Exercise
All lines of the following material must be written out exactly as they appear.

----------

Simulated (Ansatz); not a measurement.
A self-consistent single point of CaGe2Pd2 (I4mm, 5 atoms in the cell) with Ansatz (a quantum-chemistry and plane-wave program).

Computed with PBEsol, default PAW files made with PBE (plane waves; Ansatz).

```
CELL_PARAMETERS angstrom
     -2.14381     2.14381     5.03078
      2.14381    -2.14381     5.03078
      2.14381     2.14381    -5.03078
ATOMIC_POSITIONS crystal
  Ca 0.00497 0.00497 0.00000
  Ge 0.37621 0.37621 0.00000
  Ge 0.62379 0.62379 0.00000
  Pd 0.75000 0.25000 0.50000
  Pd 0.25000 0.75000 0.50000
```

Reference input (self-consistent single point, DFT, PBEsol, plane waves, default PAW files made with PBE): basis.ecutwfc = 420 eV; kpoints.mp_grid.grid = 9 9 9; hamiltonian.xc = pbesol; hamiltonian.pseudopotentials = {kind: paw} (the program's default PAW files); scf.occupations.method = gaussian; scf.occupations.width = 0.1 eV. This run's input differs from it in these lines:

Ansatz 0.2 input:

----------

Task output
Simulated (Ansatz); not a measurement.
A self-consistent single point of CaGe2Pd2 (I4mm, 5 atoms in the cell) with Ansatz (a quantum-chemistry and plane-wave program).

Computed with PBEsol, default PAW files made with PBE (plane waves; Ansatz).

```
CELL_PARAMETERS angstrom
     -2.14381     2.14381     5.03078
      2.14381    -2.14381     5.03078
      2.14381     2.14381    -5.03078
ATOMIC_POSITIONS crystal
  Ca 0.00497 0.00497 0.00000
  Ge 0.37621 0.37621 0.00000
  Ge 0.62379 0.62379 0.00000
  Pd 0.75000 0.25000 0.50000
  Pd 0.25000 0.75000 0.50000
```

Reference input (self-consistent single point, DFT, PBEsol, plane waves, default PAW files made with PBE): basis.ecutwfc = 420 eV; kpoints.mp_grid.grid = 9 9 9; hamiltonian.xc = pbesol; hamiltonian.pseudopotentials = {kind: paw} (the program's default PAW files); scf.occupations.method = gaussian; scf.occupations.width = 0.1 eV. This run's input differs from it in these lines:

Ansatz 0.2 input:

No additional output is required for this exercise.